Below is a listing from which only part is wanted; return exactly the lines from the one with "One calculation is" up to and including the one with "The starting structure**".

*** Opening of Data to examine ***

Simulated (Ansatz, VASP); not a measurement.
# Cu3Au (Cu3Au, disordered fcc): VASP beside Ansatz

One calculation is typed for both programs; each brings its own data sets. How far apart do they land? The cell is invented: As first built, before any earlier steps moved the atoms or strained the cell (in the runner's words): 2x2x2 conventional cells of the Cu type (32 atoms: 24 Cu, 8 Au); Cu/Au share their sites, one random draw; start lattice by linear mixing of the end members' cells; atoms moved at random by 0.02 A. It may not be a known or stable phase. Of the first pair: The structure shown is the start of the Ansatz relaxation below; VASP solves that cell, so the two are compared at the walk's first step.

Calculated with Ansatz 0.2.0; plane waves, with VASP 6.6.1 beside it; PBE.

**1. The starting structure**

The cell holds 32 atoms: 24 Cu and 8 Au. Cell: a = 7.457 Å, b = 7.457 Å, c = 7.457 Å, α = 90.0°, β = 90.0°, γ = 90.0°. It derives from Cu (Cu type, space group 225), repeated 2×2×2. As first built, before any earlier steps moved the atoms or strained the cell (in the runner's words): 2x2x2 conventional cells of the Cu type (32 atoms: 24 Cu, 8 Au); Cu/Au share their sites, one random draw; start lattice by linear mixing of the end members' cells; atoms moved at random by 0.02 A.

*** Close of Data to examine ***

→ **Exercise solution**
One calculation is typed for both programs; each brings its own data sets. How far apart do they land? The cell is invented: As first built, before any earlier steps moved the atoms or strained the cell (in the runner's words): 2x2x2 conventional cells of the Cu type (32 atoms: 24 Cu, 8 Au); Cu/Au share their sites, one random draw; start lattice by linear mixing of the end members' cells; atoms moved at random by 0.02 A. It may not be a known or stable phase. Of the first pair: The structure shown is the start of the Ansatz relaxation below; VASP solves that cell, so the two are compared at the walk's first step.

Calculated with Ansatz 0.2.0; plane waves, with VASP 6.6.1 beside it; PBE.

**1. The starting structure**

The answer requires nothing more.